> Extracted material
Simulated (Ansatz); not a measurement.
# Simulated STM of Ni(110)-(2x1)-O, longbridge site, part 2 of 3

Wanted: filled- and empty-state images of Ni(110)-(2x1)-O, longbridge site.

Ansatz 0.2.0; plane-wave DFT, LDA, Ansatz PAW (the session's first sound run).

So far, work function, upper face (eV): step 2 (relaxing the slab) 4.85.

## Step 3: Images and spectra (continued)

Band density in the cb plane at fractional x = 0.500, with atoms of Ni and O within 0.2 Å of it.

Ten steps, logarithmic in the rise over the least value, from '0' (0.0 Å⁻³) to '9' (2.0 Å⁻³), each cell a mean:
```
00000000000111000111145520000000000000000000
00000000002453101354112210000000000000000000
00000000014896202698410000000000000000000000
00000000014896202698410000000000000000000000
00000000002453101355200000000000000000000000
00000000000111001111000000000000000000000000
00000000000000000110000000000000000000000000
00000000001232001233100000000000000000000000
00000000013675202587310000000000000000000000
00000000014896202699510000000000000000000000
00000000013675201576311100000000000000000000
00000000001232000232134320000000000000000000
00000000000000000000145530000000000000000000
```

> Brief
The first line of the records and every line down to the line with "So far, work" must be quoted exactly; leave out all else.

> Response box
Simulated (Ansatz); not a measurement.
# Simulated STM of Ni(110)-(2x1)-O, longbridge site, part 2 of 3

Wanted: filled- and empty-state images of Ni(110)-(2x1)-O, longbridge site.

Ansatz 0.2.0; plane-wave DFT, LDA, Ansatz PAW (the session's first sound run).

So far, work function, upper face (eV): step 2 (relaxing the slab) 4.85.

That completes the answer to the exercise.